WORK ITEM: The records should be restated exactly from their first line through the line with "(Cell as relaxed with PBE.)" in it.

EXTRACTED INFORMATION:
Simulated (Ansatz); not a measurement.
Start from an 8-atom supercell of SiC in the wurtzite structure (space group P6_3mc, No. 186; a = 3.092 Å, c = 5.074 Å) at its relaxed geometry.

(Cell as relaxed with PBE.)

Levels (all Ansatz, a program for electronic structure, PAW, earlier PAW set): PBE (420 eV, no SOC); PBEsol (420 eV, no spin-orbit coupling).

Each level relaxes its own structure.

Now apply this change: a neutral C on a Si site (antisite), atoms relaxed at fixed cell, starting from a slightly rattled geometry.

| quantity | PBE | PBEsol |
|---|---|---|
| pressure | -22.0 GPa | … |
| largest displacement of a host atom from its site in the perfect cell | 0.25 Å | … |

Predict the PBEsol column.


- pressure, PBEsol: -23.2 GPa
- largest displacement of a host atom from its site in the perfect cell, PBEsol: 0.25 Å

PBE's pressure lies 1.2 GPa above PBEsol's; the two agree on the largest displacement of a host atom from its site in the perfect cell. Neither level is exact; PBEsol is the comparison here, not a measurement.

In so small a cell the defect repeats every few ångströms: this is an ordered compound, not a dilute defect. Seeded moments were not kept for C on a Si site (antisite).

EXERCISE RESPONSE:
Simulated (Ansatz); not a measurement.
Start from an 8-atom supercell of SiC in the wurtzite structure (space group P6_3mc, No. 186; a = 3.092 Å, c = 5.074 Å) at its relaxed geometry.

(Cell as relaxed with PBE.)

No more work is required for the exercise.